* [Required action]:
Print out the whole listing below exactly as it is written.

* [Record set]:
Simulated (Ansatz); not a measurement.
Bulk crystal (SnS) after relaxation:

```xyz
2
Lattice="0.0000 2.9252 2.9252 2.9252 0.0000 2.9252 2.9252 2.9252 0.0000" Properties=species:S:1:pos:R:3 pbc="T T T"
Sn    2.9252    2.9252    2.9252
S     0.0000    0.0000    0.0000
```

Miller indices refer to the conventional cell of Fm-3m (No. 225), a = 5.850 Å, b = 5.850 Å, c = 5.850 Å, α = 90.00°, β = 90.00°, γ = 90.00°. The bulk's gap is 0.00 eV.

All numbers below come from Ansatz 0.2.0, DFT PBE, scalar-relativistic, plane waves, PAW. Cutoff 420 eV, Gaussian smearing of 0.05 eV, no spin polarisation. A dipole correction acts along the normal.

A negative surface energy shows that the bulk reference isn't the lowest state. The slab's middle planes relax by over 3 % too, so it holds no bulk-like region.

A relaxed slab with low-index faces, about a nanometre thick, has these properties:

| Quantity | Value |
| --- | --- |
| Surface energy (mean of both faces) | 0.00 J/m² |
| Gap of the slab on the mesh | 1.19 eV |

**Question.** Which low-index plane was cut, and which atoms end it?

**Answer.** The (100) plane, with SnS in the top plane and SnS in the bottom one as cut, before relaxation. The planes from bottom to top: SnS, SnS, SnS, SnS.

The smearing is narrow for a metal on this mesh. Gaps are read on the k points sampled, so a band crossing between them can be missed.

* [Exercise result]:
Simulated (Ansatz); not a measurement.
Bulk crystal (SnS) after relaxation:

```xyz
2
Lattice="0.0000 2.9252 2.9252 2.9252 0.0000 2.9252 2.9252 2.9252 0.0000" Properties=species:S:1:pos:R:3 pbc="T T T"
Sn    2.9252    2.9252    2.9252
S     0.0000    0.0000    0.0000
```

Miller indices refer to the conventional cell of Fm-3m (No. 225), a = 5.850 Å, b = 5.850 Å, c = 5.850 Å, α = 90.00°, β = 90.00°, γ = 90.00°. The bulk's gap is 0.00 eV.

All numbers below come from Ansatz 0.2.0, DFT PBE, scalar-relativistic, plane waves, PAW. Cutoff 420 eV, Gaussian smearing of 0.05 eV, no spin polarisation. A dipole correction acts along the normal.

A negative surface energy shows that the bulk reference isn't the lowest state. The slab's middle planes relax by over 3 % too, so it holds no bulk-like region.

A relaxed slab with low-index faces, about a nanometre thick, has these properties:

| Quantity | Value |
| --- | --- |
| Surface energy (mean of both faces) | 0.00 J/m² |
| Gap of the slab on the mesh | 1.19 eV |

**Question.** Which low-index plane was cut, and which atoms end it?

**Answer.** The (100) plane, with SnS in the top plane and SnS in the bottom one as cut, before relaxation. The planes from bottom to top: SnS, SnS, SnS, SnS.

The smearing is narrow for a metal on this mesh. Gaps are read on the k points sampled, so a band crossing between them can be missed.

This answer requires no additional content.